- [Required action] Write out the entries again. Match each one exactly.

- [Listed entries]
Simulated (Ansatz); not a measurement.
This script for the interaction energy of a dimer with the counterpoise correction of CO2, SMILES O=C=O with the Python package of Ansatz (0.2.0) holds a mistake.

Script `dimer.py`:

- [Answer space]
Simulated (Ansatz); not a measurement.
This script for the interaction energy of a dimer with the counterpoise correction of CO2, SMILES O=C=O with the Python package of Ansatz (0.2.0) holds a mistake.

Script `dimer.py`:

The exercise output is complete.